──────────

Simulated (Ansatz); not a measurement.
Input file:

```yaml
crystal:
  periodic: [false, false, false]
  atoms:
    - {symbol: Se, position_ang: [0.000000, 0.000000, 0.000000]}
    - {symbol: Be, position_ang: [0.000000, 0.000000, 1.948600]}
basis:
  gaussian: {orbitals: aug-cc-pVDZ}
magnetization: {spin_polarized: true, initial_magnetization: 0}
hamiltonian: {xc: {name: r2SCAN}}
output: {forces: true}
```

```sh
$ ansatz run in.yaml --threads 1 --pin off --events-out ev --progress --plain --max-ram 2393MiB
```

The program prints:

──────────

Assignment — Please give every entry again, precisely as it appears.

Expected answer —
Simulated (Ansatz); not a measurement.
Input file:

```yaml
crystal:
  periodic: [false, false, false]
  atoms:
    - {symbol: Se, position_ang: [0.000000, 0.000000, 0.000000]}
    - {symbol: Be, position_ang: [0.000000, 0.000000, 1.948600]}
basis:
  gaussian: {orbitals: aug-cc-pVDZ}
magnetization: {spin_polarized: true, initial_magnetization: 0}
hamiltonian: {xc: {name: r2SCAN}}
output: {forces: true}
```

```sh
$ ansatz run in.yaml --threads 1 --pin off --events-out ev --progress --plain --max-ram 2393MiB
```

The program prints:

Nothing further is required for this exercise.